Exercise:
All records below are to be set down exactly, each character intact.

*** Data supplied

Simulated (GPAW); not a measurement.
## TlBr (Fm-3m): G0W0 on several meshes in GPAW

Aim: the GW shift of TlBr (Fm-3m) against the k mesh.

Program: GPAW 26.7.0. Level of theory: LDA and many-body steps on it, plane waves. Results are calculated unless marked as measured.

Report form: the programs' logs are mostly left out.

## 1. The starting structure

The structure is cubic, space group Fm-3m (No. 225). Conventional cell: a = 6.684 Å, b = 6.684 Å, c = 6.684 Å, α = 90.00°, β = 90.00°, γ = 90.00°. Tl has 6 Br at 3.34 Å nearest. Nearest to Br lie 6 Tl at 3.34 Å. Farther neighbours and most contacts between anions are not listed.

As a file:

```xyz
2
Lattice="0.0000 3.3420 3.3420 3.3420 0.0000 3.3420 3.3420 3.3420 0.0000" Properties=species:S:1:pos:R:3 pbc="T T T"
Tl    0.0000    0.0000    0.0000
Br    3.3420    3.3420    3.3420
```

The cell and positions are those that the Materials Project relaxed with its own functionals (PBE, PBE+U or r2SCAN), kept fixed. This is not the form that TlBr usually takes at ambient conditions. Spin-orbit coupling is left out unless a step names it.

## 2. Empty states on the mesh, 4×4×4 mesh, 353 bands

******

Written response:
Simulated (GPAW); not a measurement.
## TlBr (Fm-3m): G0W0 on several meshes in GPAW

Aim: the GW shift of TlBr (Fm-3m) against the k mesh.

Program: GPAW 26.7.0. Level of theory: LDA and many-body steps on it, plane waves. Results are calculated unless marked as measured.

Report form: the programs' logs are mostly left out.

## 1. The starting structure

The structure is cubic, space group Fm-3m (No. 225). Conventional cell: a = 6.684 Å, b = 6.684 Å, c = 6.684 Å, α = 90.00°, β = 90.00°, γ = 90.00°. Tl has 6 Br at 3.34 Å nearest. Nearest to Br lie 6 Tl at 3.34 Å. Farther neighbours and most contacts between anions are not listed.

As a file:

```xyz
2
Lattice="0.0000 3.3420 3.3420 3.3420 0.0000 3.3420 3.3420 3.3420 0.0000" Properties=species:S:1:pos:R:3 pbc="T T T"
Tl    0.0000    0.0000    0.0000
Br    3.3420    3.3420    3.3420
```

The cell and positions are those that the Materials Project relaxed with its own functionals (PBE, PBE+U or r2SCAN), kept fixed. This is not the form that TlBr usually takes at ambient conditions. Spin-orbit coupling is left out unless a step names it.

## 2. Empty states on the mesh, 4×4×4 mesh, 353 bands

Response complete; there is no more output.